DATA FOR ANALYSIS Start Marker
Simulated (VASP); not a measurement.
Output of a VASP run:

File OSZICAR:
DATA FOR ANALYSIS End Marker

● **REQUIREMENT**
Retype only the lines running from the top of the listing to the line that holds "Output of a", both ends included.

● **EXERCISE RESPONSE**
Simulated (VASP); not a measurement.
Output of a VASP run:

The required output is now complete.